● Data under study
Segment Open
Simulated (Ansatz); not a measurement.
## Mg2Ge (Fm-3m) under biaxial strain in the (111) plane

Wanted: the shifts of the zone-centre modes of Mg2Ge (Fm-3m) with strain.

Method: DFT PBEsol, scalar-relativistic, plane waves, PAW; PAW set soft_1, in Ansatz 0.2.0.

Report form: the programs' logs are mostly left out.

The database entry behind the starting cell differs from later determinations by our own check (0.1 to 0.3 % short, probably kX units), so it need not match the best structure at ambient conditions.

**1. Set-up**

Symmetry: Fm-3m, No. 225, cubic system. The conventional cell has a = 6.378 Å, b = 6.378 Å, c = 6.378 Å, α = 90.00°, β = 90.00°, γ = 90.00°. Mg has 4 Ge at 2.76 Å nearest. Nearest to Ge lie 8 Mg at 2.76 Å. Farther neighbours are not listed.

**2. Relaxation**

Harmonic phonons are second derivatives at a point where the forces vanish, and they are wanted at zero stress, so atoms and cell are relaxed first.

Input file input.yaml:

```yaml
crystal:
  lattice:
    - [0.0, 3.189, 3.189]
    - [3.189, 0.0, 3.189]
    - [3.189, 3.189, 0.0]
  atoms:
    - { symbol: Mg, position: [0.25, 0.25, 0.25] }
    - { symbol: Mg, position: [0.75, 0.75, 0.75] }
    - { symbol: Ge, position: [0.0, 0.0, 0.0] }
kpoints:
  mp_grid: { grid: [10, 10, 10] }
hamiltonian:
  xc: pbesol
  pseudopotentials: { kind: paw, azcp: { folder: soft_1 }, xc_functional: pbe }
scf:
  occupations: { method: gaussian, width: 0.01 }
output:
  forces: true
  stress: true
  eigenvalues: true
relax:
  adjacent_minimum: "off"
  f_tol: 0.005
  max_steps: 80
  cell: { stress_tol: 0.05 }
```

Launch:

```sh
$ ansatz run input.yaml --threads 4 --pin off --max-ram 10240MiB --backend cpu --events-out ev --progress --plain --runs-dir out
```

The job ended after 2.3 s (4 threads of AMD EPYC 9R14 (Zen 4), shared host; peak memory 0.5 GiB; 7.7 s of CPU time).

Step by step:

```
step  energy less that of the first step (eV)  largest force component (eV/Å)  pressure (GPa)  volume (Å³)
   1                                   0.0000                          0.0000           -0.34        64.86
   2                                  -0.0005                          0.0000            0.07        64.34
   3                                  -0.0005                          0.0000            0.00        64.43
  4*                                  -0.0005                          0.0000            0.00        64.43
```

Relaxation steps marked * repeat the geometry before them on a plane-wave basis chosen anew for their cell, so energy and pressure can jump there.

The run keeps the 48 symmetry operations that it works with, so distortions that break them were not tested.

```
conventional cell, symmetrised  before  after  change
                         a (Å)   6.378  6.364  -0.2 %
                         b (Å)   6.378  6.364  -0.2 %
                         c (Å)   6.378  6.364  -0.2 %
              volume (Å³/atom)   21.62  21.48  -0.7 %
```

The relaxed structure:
Segment Closed

Write out exactly the lines between the start of the entries and the line containing "Report form: the", including that line and the first one.

● Problem solution
Simulated (Ansatz); not a measurement.
## Mg2Ge (Fm-3m) under biaxial strain in the (111) plane

Wanted: the shifts of the zone-centre modes of Mg2Ge (Fm-3m) with strain.

Method: DFT PBEsol, scalar-relativistic, plane waves, PAW; PAW set soft_1, in Ansatz 0.2.0.

Report form: the programs' logs are mostly left out.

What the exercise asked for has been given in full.